=======

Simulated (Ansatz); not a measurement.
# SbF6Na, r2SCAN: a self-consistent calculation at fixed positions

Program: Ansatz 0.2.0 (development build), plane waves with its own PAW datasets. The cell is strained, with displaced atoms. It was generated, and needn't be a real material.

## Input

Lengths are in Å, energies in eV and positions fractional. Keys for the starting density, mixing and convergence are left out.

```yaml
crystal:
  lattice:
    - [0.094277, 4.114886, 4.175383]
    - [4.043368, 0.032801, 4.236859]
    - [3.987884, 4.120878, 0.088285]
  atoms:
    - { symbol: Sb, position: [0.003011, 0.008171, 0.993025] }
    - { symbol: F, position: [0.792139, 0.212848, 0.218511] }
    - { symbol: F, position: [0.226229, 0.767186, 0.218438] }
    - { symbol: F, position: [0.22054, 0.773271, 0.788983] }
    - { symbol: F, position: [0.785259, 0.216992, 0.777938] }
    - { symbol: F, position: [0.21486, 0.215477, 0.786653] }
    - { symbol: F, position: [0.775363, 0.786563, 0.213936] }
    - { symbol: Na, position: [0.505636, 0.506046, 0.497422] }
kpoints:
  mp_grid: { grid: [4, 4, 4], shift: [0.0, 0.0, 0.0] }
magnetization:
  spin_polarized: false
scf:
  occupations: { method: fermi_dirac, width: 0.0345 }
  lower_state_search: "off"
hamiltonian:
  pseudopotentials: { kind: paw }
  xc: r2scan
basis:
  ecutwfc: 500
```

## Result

=======

▶ **Required action**
Write each record out again exactly.

▶ **Response area**
Simulated (Ansatz); not a measurement.
# SbF6Na, r2SCAN: a self-consistent calculation at fixed positions

Program: Ansatz 0.2.0 (development build), plane waves with its own PAW datasets. The cell is strained, with displaced atoms. It was generated, and needn't be a real material.

## Input

Lengths are in Å, energies in eV and positions fractional. Keys for the starting density, mixing and convergence are left out.

```yaml
crystal:
  lattice:
    - [0.094277, 4.114886, 4.175383]
    - [4.043368, 0.032801, 4.236859]
    - [3.987884, 4.120878, 0.088285]
  atoms:
    - { symbol: Sb, position: [0.003011, 0.008171, 0.993025] }
    - { symbol: F, position: [0.792139, 0.212848, 0.218511] }
    - { symbol: F, position: [0.226229, 0.767186, 0.218438] }
    - { symbol: F, position: [0.22054, 0.773271, 0.788983] }
    - { symbol: F, position: [0.785259, 0.216992, 0.777938] }
    - { symbol: F, position: [0.21486, 0.215477, 0.786653] }
    - { symbol: F, position: [0.775363, 0.786563, 0.213936] }
    - { symbol: Na, position: [0.505636, 0.506046, 0.497422] }
kpoints:
  mp_grid: { grid: [4, 4, 4], shift: [0.0, 0.0, 0.0] }
magnetization:
  spin_polarized: false
scf:
  occupations: { method: fermi_dirac, width: 0.0345 }
  lower_state_search: "off"
hamiltonian:
  pseudopotentials: { kind: paw }
  xc: r2scan
basis:
  ecutwfc: 500
```

## Result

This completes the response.